> **PROVIDED INFORMATION**
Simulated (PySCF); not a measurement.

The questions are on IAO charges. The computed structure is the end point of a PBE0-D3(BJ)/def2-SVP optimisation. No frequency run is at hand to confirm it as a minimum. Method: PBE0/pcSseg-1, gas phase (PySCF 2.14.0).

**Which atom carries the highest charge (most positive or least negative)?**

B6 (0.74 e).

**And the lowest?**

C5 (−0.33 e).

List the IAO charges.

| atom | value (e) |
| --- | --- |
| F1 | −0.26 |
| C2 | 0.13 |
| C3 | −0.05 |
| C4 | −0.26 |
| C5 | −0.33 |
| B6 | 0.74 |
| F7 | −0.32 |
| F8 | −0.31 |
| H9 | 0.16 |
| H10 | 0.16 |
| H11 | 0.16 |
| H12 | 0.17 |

> **ASSIGNED TASK**
Which lines belong in the answer? Exactly those from the first line of the entries through the line holding "C5 | −0.33 |", inclusive, copied unchanged.

> **EXERCISE ANSWER**
Simulated (PySCF); not a measurement.

The questions are on IAO charges. The computed structure is the end point of a PBE0-D3(BJ)/def2-SVP optimisation. No frequency run is at hand to confirm it as a minimum. Method: PBE0/pcSseg-1, gas phase (PySCF 2.14.0).

**Which atom carries the highest charge (most positive or least negative)?**

B6 (0.74 e).

**And the lowest?**

C5 (−0.33 e).

List the IAO charges.

| atom | value (e) |
| --- | --- |
| F1 | −0.26 |
| C2 | 0.13 |
| C3 | −0.05 |
| C4 | −0.26 |
| C5 | −0.33 |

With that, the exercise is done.